:::

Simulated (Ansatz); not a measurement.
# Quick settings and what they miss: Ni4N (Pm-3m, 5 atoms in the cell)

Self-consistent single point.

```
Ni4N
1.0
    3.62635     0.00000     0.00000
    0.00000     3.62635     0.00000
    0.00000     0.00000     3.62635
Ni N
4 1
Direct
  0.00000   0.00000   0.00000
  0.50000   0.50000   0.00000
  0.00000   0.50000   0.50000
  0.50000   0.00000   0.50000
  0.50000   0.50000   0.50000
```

:::

=== Assigned task ===
Your task is to print the whole listing again exactly.

=== Task answer ===
Simulated (Ansatz); not a measurement.
# Quick settings and what they miss: Ni4N (Pm-3m, 5 atoms in the cell)

Self-consistent single point.

```
Ni4N
1.0
    3.62635     0.00000     0.00000
    0.00000     3.62635     0.00000
    0.00000     0.00000     3.62635
Ni N
4 1
Direct
  0.00000   0.00000   0.00000
  0.50000   0.50000   0.00000
  0.00000   0.50000   0.50000
  0.50000   0.00000   0.50000
  0.50000   0.50000   0.50000
```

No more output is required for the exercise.